┄┄┄┄┄┄
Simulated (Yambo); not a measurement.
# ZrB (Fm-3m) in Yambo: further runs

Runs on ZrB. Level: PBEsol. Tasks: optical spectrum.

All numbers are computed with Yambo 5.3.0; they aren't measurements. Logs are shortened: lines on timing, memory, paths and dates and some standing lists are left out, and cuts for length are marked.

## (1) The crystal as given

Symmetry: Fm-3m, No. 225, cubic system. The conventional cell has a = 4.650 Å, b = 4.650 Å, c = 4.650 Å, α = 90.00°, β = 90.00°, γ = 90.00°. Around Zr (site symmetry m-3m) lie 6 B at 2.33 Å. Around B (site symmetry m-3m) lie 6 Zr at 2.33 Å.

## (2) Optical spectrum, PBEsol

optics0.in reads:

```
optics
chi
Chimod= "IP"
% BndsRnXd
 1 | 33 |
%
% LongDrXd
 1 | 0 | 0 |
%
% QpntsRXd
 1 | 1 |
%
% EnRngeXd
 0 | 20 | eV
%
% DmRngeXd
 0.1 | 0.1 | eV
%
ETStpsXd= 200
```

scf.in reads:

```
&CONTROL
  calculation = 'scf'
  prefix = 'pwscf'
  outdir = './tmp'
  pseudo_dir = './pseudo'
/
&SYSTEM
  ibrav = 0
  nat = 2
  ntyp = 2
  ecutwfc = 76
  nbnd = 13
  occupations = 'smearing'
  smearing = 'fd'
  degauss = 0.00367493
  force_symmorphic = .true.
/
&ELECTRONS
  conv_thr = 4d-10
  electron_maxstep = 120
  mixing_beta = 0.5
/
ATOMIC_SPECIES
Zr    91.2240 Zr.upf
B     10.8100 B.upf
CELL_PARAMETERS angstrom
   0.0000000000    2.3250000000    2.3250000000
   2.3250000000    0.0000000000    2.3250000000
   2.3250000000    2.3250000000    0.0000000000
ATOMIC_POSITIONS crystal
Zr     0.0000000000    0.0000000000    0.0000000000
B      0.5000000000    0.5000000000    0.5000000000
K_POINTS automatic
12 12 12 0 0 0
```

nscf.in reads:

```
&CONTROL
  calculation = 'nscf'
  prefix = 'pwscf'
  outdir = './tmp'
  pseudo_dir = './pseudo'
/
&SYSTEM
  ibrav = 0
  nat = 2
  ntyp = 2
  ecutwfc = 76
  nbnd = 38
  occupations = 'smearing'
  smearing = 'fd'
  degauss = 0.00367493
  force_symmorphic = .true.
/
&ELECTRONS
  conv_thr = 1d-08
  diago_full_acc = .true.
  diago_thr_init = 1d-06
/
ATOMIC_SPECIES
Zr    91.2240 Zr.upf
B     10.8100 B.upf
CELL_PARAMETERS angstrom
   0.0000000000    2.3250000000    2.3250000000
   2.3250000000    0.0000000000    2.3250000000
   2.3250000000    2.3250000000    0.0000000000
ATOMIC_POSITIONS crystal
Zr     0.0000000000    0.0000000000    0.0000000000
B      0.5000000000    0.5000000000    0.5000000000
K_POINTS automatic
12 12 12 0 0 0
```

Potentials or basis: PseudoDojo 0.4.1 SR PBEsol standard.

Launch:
┄┄┄┄┄┄

**BRIEF:** Only the lines from the first line of the records through the line containing "Runs on ZrB." should be repeated, exactly as they appear.

**WRITTEN SOLUTION:**
Simulated (Yambo); not a measurement.
# ZrB (Fm-3m) in Yambo: further runs

Runs on ZrB. Level: PBEsol. Tasks: optical spectrum.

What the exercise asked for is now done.